### Data under study
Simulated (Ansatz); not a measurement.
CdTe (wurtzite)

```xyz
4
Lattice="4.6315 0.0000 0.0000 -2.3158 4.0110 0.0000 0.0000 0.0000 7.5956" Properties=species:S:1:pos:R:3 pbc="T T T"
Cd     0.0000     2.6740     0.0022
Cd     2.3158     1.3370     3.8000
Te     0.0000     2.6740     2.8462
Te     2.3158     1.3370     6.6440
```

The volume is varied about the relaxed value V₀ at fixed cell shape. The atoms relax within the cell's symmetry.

### Required action
Above are the records; reproduce all of them exactly.

### Exercise solution
Simulated (Ansatz); not a measurement.
CdTe (wurtzite)

```xyz
4
Lattice="4.6315 0.0000 0.0000 -2.3158 4.0110 0.0000 0.0000 0.0000 7.5956" Properties=species:S:1:pos:R:3 pbc="T T T"
Cd     0.0000     2.6740     0.0022
Cd     2.3158     1.3370     3.8000
Te     0.0000     2.6740     2.8462
Te     2.3158     1.3370     6.6440
```

The volume is varied about the relaxed value V₀ at fixed cell shape. The atoms relax within the cell's symmetry.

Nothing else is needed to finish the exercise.